All of the data is to be restated word for word.

====== Data excerpts

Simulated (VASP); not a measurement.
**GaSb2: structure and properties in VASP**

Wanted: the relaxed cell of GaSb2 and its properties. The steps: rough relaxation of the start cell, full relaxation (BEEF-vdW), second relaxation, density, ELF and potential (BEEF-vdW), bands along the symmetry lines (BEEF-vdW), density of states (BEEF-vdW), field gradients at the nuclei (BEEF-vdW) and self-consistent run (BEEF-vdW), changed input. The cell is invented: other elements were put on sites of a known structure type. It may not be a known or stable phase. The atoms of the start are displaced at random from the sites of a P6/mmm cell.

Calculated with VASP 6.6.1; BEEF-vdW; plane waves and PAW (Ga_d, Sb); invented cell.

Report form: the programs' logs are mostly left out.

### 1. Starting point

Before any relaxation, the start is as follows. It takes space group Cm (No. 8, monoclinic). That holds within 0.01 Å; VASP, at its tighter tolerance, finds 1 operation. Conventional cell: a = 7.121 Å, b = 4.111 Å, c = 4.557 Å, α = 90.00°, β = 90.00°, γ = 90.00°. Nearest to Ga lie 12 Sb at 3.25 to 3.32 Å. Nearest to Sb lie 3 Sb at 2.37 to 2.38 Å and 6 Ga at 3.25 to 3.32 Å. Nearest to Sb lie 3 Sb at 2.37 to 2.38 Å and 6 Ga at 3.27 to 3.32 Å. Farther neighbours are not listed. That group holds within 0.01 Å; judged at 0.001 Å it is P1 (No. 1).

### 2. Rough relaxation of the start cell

============

### Response box
Simulated (VASP); not a measurement.
**GaSb2: structure and properties in VASP**

Wanted: the relaxed cell of GaSb2 and its properties. The steps: rough relaxation of the start cell, full relaxation (BEEF-vdW), second relaxation, density, ELF and potential (BEEF-vdW), bands along the symmetry lines (BEEF-vdW), density of states (BEEF-vdW), field gradients at the nuclei (BEEF-vdW) and self-consistent run (BEEF-vdW), changed input. The cell is invented: other elements were put on sites of a known structure type. It may not be a known or stable phase. The atoms of the start are displaced at random from the sites of a P6/mmm cell.

Calculated with VASP 6.6.1; BEEF-vdW; plane waves and PAW (Ga_d, Sb); invented cell.

Report form: the programs' logs are mostly left out.

### 1. Starting point

Before any relaxation, the start is as follows. It takes space group Cm (No. 8, monoclinic). That holds within 0.01 Å; VASP, at its tighter tolerance, finds 1 operation. Conventional cell: a = 7.121 Å, b = 4.111 Å, c = 4.557 Å, α = 90.00°, β = 90.00°, γ = 90.00°. Nearest to Ga lie 12 Sb at 3.25 to 3.32 Å. Nearest to Sb lie 3 Sb at 2.37 to 2.38 Å and 6 Ga at 3.25 to 3.32 Å. Nearest to Sb lie 3 Sb at 2.37 to 2.38 Å and 6 Ga at 3.27 to 3.32 Å. Farther neighbours are not listed. That group holds within 0.01 Å; judged at 0.001 Å it is P1 (No. 1).

### 2. Rough relaxation of the start cell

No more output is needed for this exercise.